◆ **Recorded data**
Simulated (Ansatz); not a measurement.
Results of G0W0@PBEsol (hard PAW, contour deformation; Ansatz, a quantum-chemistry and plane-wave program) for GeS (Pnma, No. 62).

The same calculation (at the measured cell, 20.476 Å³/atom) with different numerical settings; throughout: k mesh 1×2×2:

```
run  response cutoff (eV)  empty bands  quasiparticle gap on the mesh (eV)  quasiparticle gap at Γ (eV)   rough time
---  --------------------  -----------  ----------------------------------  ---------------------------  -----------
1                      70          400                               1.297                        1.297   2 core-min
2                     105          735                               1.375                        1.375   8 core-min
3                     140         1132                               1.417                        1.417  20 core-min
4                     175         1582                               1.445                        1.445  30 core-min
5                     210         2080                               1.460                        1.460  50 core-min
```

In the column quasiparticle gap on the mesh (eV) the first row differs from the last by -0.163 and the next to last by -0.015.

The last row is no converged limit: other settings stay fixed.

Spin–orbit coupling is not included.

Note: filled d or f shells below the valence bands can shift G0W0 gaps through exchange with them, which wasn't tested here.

◆ **Action item**
Set out the records again, exactly as they appear above.

◆ **Response area**
Simulated (Ansatz); not a measurement.
Results of G0W0@PBEsol (hard PAW, contour deformation; Ansatz, a quantum-chemistry and plane-wave program) for GeS (Pnma, No. 62).

The same calculation (at the measured cell, 20.476 Å³/atom) with different numerical settings; throughout: k mesh 1×2×2:

```
run  response cutoff (eV)  empty bands  quasiparticle gap on the mesh (eV)  quasiparticle gap at Γ (eV)   rough time
---  --------------------  -----------  ----------------------------------  ---------------------------  -----------
1                      70          400                               1.297                        1.297   2 core-min
2                     105          735                               1.375                        1.375   8 core-min
3                     140         1132                               1.417                        1.417  20 core-min
4                     175         1582                               1.445                        1.445  30 core-min
5                     210         2080                               1.460                        1.460  50 core-min
```

In the column quasiparticle gap on the mesh (eV) the first row differs from the last by -0.163 and the next to last by -0.015.

The last row is no converged limit: other settings stay fixed.

Spin–orbit coupling is not included.

Note: filled d or f shells below the valence bands can shift G0W0 gaps through exchange with them, which wasn't tested here.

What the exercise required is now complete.